--- EXCERPTED DATA Enclosed Below ---
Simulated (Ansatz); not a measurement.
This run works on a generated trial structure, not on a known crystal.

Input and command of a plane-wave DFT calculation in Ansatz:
--- End of Enclosed EXCERPTED DATA ---

▶ [ASSIGNMENT]: Please write the full listing out again, exactly.

▶ [RESULT]:
Simulated (Ansatz); not a measurement.
This run works on a generated trial structure, not on a known crystal.

Input and command of a plane-wave DFT calculation in Ansatz:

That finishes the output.